Action item. Word for word, transcribe the data below from the line with "The input holds" to the line with "Figure 2. Frames", keeping both of those lines.

Data to examine.
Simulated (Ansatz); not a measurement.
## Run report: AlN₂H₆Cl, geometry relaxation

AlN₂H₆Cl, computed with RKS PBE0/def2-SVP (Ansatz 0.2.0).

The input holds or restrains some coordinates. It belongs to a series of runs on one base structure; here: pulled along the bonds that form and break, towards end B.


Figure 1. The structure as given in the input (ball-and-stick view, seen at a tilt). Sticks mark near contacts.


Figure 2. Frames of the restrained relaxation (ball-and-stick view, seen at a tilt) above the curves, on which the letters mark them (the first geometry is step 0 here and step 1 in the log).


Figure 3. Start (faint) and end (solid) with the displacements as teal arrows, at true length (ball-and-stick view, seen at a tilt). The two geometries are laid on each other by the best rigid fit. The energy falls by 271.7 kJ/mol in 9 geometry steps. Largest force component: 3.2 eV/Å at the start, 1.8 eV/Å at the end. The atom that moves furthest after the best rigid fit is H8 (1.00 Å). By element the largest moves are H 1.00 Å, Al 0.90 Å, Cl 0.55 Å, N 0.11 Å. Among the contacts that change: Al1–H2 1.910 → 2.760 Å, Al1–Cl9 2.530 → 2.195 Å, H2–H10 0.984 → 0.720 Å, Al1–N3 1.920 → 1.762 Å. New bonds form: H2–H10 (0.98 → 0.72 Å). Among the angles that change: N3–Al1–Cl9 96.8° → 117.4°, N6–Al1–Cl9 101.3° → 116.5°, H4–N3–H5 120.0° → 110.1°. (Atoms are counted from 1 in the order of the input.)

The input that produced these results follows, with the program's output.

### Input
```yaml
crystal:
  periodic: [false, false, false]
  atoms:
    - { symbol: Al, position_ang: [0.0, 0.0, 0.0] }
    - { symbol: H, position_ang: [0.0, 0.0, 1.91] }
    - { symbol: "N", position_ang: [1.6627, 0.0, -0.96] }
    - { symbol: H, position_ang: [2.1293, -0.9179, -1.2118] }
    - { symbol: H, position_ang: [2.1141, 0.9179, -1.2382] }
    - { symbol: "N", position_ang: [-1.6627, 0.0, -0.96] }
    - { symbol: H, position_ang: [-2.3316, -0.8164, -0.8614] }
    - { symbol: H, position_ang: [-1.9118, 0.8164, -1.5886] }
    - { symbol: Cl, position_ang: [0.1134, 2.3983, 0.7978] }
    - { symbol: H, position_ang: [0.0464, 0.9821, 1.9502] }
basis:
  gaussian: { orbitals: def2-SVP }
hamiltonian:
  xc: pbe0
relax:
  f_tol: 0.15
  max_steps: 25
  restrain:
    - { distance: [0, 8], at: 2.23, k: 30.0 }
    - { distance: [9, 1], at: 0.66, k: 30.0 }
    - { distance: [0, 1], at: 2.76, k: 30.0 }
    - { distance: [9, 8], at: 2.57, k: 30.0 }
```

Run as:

Task answer.
The input holds or restrains some coordinates. It belongs to a series of runs on one base structure; here: pulled along the bonds that form and break, towards end B.


Figure 1. The structure as given in the input (ball-and-stick view, seen at a tilt). Sticks mark near contacts.


Figure 2. Frames of the restrained relaxation (ball-and-stick view, seen at a tilt) above the curves, on which the letters mark them (the first geometry is step 0 here and step 1 in the log).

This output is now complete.